╭─ DATA PROVIDED

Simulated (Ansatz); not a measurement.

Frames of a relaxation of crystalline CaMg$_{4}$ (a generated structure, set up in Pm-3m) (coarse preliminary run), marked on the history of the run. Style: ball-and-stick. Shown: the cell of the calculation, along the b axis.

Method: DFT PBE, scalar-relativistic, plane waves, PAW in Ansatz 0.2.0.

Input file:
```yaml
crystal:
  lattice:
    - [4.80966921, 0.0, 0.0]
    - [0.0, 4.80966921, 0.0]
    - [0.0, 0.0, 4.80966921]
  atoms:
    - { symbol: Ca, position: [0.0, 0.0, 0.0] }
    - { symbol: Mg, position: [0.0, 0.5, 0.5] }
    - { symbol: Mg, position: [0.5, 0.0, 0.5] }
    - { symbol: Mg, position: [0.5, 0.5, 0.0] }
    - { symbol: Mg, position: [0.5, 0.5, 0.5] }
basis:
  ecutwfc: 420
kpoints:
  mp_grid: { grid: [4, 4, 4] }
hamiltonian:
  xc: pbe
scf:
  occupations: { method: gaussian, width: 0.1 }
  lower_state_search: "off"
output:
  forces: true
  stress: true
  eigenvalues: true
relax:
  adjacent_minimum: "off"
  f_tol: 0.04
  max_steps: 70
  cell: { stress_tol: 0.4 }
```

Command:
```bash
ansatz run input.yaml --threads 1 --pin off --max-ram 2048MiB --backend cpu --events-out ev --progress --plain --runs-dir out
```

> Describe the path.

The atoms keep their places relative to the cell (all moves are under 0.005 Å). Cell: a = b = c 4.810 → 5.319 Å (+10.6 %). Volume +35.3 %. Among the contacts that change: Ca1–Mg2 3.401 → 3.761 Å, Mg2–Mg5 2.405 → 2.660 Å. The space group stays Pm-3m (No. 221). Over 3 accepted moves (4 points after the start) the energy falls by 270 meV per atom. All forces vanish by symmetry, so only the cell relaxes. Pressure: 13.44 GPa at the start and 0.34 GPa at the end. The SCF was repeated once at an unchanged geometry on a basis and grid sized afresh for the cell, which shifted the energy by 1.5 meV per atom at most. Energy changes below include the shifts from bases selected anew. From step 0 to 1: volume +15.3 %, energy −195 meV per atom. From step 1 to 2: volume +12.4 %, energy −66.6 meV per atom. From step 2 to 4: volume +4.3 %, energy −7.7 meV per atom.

╰─

[WORK TASK]:
Starting with the first line of the listing above and ending with the line that holds "Describe the path.", return those lines exactly as written, both included.

[RESULT]:
Simulated (Ansatz); not a measurement.

Frames of a relaxation of crystalline CaMg$_{4}$ (a generated structure, set up in Pm-3m) (coarse preliminary run), marked on the history of the run. Style: ball-and-stick. Shown: the cell of the calculation, along the b axis.

Method: DFT PBE, scalar-relativistic, plane waves, PAW in Ansatz 0.2.0.

Input file:
```yaml
crystal:
  lattice:
    - [4.80966921, 0.0, 0.0]
    - [0.0, 4.80966921, 0.0]
    - [0.0, 0.0, 4.80966921]
  atoms:
    - { symbol: Ca, position: [0.0, 0.0, 0.0] }
    - { symbol: Mg, position: [0.0, 0.5, 0.5] }
    - { symbol: Mg, position: [0.5, 0.0, 0.5] }
    - { symbol: Mg, position: [0.5, 0.5, 0.0] }
    - { symbol: Mg, position: [0.5, 0.5, 0.5] }
basis:
  ecutwfc: 420
kpoints:
  mp_grid: { grid: [4, 4, 4] }
hamiltonian:
  xc: pbe
scf:
  occupations: { method: gaussian, width: 0.1 }
  lower_state_search: "off"
output:
  forces: true
  stress: true
  eigenvalues: true
relax:
  adjacent_minimum: "off"
  f_tol: 0.04
  max_steps: 70
  cell: { stress_tol: 0.4 }
```

Command:
```bash
ansatz run input.yaml --threads 1 --pin off --max-ram 2048MiB --backend cpu --events-out ev --progress --plain --runs-dir out
```

> Describe the path.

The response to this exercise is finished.